# [Assignment]
Your answer must consist of exactly the lines below, starting with the line with "Aim: to see" and going on through the line with "### 1. The starting structure", and nothing else.

+===+

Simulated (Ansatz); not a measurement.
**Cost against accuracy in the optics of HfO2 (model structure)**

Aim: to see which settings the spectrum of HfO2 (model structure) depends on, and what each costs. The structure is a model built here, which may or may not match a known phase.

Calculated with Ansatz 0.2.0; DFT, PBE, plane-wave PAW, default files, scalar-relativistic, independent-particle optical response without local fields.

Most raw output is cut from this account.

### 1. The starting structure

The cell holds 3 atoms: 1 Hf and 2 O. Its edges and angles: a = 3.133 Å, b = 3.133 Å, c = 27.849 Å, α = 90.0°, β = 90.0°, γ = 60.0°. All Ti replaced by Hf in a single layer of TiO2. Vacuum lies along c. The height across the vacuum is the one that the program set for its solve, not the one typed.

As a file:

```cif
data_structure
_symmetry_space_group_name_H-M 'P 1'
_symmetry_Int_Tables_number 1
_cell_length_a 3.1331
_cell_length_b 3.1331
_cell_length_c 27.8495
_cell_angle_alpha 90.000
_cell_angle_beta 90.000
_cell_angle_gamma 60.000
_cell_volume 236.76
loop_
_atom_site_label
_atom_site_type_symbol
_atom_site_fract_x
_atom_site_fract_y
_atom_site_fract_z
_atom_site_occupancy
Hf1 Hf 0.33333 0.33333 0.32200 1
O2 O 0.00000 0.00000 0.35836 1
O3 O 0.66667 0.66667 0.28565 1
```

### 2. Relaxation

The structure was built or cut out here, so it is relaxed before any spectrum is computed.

+===+

# [Written response]
Aim: to see which settings the spectrum of HfO2 (model structure) depends on, and what each costs. The structure is a model built here, which may or may not match a known phase.

Calculated with Ansatz 0.2.0; DFT, PBE, plane-wave PAW, default files, scalar-relativistic, independent-particle optical response without local fields.

Most raw output is cut from this account.

### 1. The starting structure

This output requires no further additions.